------------------------------------

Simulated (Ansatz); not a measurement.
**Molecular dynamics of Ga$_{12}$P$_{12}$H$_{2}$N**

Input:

------------------------------------

• Required action:
Copy the data word for word.

• Exercise answer:
Simulated (Ansatz); not a measurement.
**Molecular dynamics of Ga$_{12}$P$_{12}$H$_{2}$N**

Input:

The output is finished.